DATA EXTRACTS:
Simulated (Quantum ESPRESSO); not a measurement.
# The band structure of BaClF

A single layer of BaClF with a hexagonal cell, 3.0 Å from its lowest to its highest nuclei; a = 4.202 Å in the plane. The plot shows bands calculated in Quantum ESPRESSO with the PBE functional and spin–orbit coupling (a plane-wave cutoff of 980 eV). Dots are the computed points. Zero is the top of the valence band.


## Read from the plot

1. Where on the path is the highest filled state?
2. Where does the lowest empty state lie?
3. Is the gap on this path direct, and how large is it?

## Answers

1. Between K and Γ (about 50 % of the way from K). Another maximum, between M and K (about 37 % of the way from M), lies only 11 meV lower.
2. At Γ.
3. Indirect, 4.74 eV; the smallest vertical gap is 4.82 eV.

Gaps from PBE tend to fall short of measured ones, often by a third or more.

REQUIREMENT: There is a line with "3. Is the gap" and a line with "3. Indirect, 4.74" above. Copy exactly those two lines and all lines between them, with nothing else.

WRITTEN RESPONSE:
3. Is the gap on this path direct, and how large is it?

## Answers

1. Between K and Γ (about 50 % of the way from K). Another maximum, between M and K (about 37 % of the way from M), lies only 11 meV lower.
2. At Γ.
3. Indirect, 4.74 eV; the smallest vertical gap is 4.82 eV.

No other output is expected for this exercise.